**Requirement:**
In the material below, the required lines run from the one containing "## 14. Grid spacing: h = 0.3" through the one containing "This step: GPAW". Copy those lines exactly, ends included, and nothing else.

**Provided records:**
#####
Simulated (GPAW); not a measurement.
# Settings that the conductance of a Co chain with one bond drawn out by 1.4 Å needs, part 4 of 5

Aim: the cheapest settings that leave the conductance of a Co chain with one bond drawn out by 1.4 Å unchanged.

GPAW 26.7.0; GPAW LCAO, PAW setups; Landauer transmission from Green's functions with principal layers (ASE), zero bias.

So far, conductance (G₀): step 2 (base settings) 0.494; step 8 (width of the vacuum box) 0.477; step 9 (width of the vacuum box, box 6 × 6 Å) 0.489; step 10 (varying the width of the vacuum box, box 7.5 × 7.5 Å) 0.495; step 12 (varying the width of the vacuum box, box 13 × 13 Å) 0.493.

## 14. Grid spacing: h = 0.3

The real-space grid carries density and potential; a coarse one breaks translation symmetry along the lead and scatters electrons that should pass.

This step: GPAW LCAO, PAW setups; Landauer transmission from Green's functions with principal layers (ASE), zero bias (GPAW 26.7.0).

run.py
#####

**Answer space:**
## 14. Grid spacing: h = 0.3

The real-space grid carries density and potential; a coarse one breaks translation symmetry along the lead and scatters electrons that should pass.

This step: GPAW LCAO, PAW setups; Landauer transmission from Green's functions with principal layers (ASE), zero bias (GPAW 26.7.0).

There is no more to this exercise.